### STUDY MATERIAL
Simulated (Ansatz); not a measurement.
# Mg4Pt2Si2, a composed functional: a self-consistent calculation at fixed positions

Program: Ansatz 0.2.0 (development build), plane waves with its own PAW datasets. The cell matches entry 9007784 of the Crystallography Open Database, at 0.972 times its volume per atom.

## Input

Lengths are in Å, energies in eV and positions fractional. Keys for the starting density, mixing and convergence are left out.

### BRIEF
From the first line of the listing above to the line with "Program: Ansatz 0.2.0", please transcribe each line exactly, both ends included, and nothing beyond that.

### EXERCISE OUTPUT
Simulated (Ansatz); not a measurement.
# Mg4Pt2Si2, a composed functional: a self-consistent calculation at fixed positions

Program: Ansatz 0.2.0 (development build), plane waves with its own PAW datasets. The cell matches entry 9007784 of the Crystallography Open Database, at 0.972 times its volume per atom.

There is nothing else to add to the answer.